Extracted data
###

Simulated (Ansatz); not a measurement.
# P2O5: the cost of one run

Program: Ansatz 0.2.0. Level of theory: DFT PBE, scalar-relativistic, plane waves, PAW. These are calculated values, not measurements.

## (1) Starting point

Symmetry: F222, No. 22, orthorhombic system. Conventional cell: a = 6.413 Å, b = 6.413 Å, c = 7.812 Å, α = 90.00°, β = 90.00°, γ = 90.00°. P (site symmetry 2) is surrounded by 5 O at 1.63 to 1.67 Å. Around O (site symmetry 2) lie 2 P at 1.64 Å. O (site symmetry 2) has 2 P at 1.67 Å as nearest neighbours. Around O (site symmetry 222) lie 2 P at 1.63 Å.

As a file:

###

Assignment
Reproduce exactly every line that sits between the start of the entries and the line bearing "Symmetry: F222, No.", counting both of those lines.

Exercise solution
Simulated (Ansatz); not a measurement.
# P2O5: the cost of one run

Program: Ansatz 0.2.0. Level of theory: DFT PBE, scalar-relativistic, plane waves, PAW. These are calculated values, not measurements.

## (1) Starting point

Symmetry: F222, No. 22, orthorhombic system. Conventional cell: a = 6.413 Å, b = 6.413 Å, c = 7.812 Å, α = 90.00°, β = 90.00°, γ = 90.00°. P (site symmetry 2) is surrounded by 5 O at 1.63 to 1.67 Å. Around O (site symmetry 2) lie 2 P at 1.64 Å. O (site symmetry 2) has 2 P at 1.67 Å as nearest neighbours. Around O (site symmetry 222) lie 2 P at 1.63 Å.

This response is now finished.